SOURCE INFORMATION
......

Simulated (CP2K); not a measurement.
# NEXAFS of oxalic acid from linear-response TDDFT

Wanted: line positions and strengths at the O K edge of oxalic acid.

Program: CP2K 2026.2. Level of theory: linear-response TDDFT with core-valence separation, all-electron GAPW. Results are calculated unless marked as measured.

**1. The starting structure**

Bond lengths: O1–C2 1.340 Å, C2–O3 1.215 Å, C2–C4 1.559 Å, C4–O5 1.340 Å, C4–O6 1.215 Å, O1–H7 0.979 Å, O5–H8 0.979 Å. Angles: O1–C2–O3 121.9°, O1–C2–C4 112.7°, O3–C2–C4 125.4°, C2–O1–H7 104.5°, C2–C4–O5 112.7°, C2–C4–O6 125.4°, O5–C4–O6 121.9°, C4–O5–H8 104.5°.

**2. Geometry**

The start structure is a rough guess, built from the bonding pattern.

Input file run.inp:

......

ASSIGNMENT
Having read the material, transcribe all of it exactly.

ANSWER SPACE
Simulated (CP2K); not a measurement.
# NEXAFS of oxalic acid from linear-response TDDFT

Wanted: line positions and strengths at the O K edge of oxalic acid.

Program: CP2K 2026.2. Level of theory: linear-response TDDFT with core-valence separation, all-electron GAPW. Results are calculated unless marked as measured.

**1. The starting structure**

Bond lengths: O1–C2 1.340 Å, C2–O3 1.215 Å, C2–C4 1.559 Å, C4–O5 1.340 Å, C4–O6 1.215 Å, O1–H7 0.979 Å, O5–H8 0.979 Å. Angles: O1–C2–O3 121.9°, O1–C2–C4 112.7°, O3–C2–C4 125.4°, C2–O1–H7 104.5°, C2–C4–O5 112.7°, C2–C4–O6 125.4°, O5–C4–O6 121.9°, C4–O5–H8 104.5°.

**2. Geometry**

The start structure is a rough guess, built from the bonding pattern.

Input file run.inp:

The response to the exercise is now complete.